### Action item:
Recreate the entire listing that appears below, exactly.

### Material supplied:
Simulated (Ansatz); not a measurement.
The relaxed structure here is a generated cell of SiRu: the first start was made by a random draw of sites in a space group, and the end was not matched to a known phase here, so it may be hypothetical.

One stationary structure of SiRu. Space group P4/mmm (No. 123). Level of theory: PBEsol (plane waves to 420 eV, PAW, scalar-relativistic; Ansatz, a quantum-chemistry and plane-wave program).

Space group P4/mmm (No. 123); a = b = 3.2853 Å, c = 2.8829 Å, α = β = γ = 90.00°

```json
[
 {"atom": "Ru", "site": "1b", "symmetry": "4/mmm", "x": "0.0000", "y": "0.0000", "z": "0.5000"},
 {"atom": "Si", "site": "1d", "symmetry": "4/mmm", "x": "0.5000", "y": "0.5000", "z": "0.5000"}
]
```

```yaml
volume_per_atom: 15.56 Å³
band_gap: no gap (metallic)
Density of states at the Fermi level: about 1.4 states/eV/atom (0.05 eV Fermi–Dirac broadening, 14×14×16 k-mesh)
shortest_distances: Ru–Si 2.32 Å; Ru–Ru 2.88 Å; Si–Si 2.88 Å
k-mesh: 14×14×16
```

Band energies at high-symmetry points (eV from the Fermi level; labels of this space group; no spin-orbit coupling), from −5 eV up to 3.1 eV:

### Exercise output:
Simulated (Ansatz); not a measurement.
The relaxed structure here is a generated cell of SiRu: the first start was made by a random draw of sites in a space group, and the end was not matched to a known phase here, so it may be hypothetical.

One stationary structure of SiRu. Space group P4/mmm (No. 123). Level of theory: PBEsol (plane waves to 420 eV, PAW, scalar-relativistic; Ansatz, a quantum-chemistry and plane-wave program).

Space group P4/mmm (No. 123); a = b = 3.2853 Å, c = 2.8829 Å, α = β = γ = 90.00°

```json
[
 {"atom": "Ru", "site": "1b", "symmetry": "4/mmm", "x": "0.0000", "y": "0.0000", "z": "0.5000"},
 {"atom": "Si", "site": "1d", "symmetry": "4/mmm", "x": "0.5000", "y": "0.5000", "z": "0.5000"}
]
```

```yaml
volume_per_atom: 15.56 Å³
band_gap: no gap (metallic)
Density of states at the Fermi level: about 1.4 states/eV/atom (0.05 eV Fermi–Dirac broadening, 14×14×16 k-mesh)
shortest_distances: Ru–Si 2.32 Å; Ru–Ru 2.88 Å; Si–Si 2.88 Å
k-mesh: 14×14×16
```

Band energies at high-symmetry points (eV from the Fermi level; labels of this space group; no spin-orbit coupling), from −5 eV up to 3.1 eV:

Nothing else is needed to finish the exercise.